## STUDY MATERIAL
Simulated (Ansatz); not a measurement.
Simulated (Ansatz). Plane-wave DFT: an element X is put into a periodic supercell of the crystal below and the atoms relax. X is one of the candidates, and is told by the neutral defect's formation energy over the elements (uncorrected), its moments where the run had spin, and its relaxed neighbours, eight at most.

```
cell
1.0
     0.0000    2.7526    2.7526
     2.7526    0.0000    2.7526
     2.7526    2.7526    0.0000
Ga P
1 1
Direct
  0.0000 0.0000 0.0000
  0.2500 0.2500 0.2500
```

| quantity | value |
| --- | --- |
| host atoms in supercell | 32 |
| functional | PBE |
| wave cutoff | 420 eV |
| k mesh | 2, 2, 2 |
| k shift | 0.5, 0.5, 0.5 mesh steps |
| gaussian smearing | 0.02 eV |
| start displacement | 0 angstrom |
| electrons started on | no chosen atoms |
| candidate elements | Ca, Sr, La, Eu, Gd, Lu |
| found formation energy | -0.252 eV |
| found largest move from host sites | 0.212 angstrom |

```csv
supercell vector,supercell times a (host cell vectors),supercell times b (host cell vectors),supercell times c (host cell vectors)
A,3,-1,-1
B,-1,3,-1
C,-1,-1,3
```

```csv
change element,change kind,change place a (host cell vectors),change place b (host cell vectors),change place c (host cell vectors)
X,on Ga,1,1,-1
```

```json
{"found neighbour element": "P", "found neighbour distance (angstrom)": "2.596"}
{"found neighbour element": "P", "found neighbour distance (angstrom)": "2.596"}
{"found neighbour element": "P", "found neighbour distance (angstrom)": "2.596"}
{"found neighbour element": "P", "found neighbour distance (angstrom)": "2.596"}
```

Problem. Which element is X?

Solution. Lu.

## REQUIREMENT
Please output the full listing, keeping every character the same.

## YOUR SOLUTION
Simulated (Ansatz); not a measurement.
Simulated (Ansatz). Plane-wave DFT: an element X is put into a periodic supercell of the crystal below and the atoms relax. X is one of the candidates, and is told by the neutral defect's formation energy over the elements (uncorrected), its moments where the run had spin, and its relaxed neighbours, eight at most.

```
cell
1.0
     0.0000    2.7526    2.7526
     2.7526    0.0000    2.7526
     2.7526    2.7526    0.0000
Ga P
1 1
Direct
  0.0000 0.0000 0.0000
  0.2500 0.2500 0.2500
```

| quantity | value |
| --- | --- |
| host atoms in supercell | 32 |
| functional | PBE |
| wave cutoff | 420 eV |
| k mesh | 2, 2, 2 |
| k shift | 0.5, 0.5, 0.5 mesh steps |
| gaussian smearing | 0.02 eV |
| start displacement | 0 angstrom |
| electrons started on | no chosen atoms |
| candidate elements | Ca, Sr, La, Eu, Gd, Lu |
| found formation energy | -0.252 eV |
| found largest move from host sites | 0.212 angstrom |

```csv
supercell vector,supercell times a (host cell vectors),supercell times b (host cell vectors),supercell times c (host cell vectors)
A,3,-1,-1
B,-1,3,-1
C,-1,-1,3
```

```csv
change element,change kind,change place a (host cell vectors),change place b (host cell vectors),change place c (host cell vectors)
X,on Ga,1,1,-1
```

```json
{"found neighbour element": "P", "found neighbour distance (angstrom)": "2.596"}
{"found neighbour element": "P", "found neighbour distance (angstrom)": "2.596"}
{"found neighbour element": "P", "found neighbour distance (angstrom)": "2.596"}
{"found neighbour element": "P", "found neighbour distance (angstrom)": "2.596"}
```

Problem. Which element is X?

Solution. Lu.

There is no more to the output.